- Task item
Each entry here is to be restated word for word.

- Provided material
__________________________________________________

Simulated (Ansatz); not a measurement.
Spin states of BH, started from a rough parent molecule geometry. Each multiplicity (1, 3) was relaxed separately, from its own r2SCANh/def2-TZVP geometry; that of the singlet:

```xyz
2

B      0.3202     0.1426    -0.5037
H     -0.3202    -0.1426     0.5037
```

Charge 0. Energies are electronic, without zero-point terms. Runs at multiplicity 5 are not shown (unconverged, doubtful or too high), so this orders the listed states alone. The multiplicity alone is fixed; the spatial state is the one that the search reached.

__________________________________________________

- Exercise answer
Simulated (Ansatz); not a measurement.
Spin states of BH, started from a rough parent molecule geometry. Each multiplicity (1, 3) was relaxed separately, from its own r2SCANh/def2-TZVP geometry; that of the singlet:

```xyz
2

B      0.3202     0.1426    -0.5037
H     -0.3202    -0.1426     0.5037
```

Charge 0. Energies are electronic, without zero-point terms. Runs at multiplicity 5 are not shown (unconverged, doubtful or too high), so this orders the listed states alone. The multiplicity alone is fixed; the spatial state is the one that the search reached.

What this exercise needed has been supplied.